■ Activity: Reproduce exactly the lines below from the one containing "Computed with DFT" through the one containing "Question: Describe what", including both, and nothing else.

--- Exercise data Enclosed Below ---

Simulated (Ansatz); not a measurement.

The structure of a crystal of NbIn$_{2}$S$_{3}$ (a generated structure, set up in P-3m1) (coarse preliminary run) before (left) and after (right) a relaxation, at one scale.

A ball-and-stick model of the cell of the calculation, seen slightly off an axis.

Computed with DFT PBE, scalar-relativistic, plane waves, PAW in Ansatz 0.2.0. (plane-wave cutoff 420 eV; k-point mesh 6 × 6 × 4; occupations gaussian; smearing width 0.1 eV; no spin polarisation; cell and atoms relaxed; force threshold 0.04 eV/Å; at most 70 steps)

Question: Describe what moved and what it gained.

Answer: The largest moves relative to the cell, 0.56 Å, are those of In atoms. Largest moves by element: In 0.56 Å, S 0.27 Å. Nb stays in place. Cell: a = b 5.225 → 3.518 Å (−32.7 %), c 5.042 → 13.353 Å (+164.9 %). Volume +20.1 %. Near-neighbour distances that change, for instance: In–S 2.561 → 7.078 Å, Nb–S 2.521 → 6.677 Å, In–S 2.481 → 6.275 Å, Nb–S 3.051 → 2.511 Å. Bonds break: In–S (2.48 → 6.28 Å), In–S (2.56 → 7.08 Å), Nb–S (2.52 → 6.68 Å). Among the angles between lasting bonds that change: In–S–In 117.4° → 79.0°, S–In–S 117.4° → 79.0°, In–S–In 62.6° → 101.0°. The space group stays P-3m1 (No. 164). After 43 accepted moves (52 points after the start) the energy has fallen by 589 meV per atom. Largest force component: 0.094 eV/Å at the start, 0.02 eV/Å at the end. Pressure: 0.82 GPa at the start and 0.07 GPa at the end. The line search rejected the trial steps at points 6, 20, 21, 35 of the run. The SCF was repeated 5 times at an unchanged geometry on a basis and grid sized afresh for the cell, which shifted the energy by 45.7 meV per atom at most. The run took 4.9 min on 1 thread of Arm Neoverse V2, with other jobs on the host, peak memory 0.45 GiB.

--- End of Enclosed Exercise data ---

■ Your response:
Computed with DFT PBE, scalar-relativistic, plane waves, PAW in Ansatz 0.2.0. (plane-wave cutoff 420 eV; k-point mesh 6 × 6 × 4; occupations gaussian; smearing width 0.1 eV; no spin polarisation; cell and atoms relaxed; force threshold 0.04 eV/Å; at most 70 steps)

Question: Describe what moved and what it gained.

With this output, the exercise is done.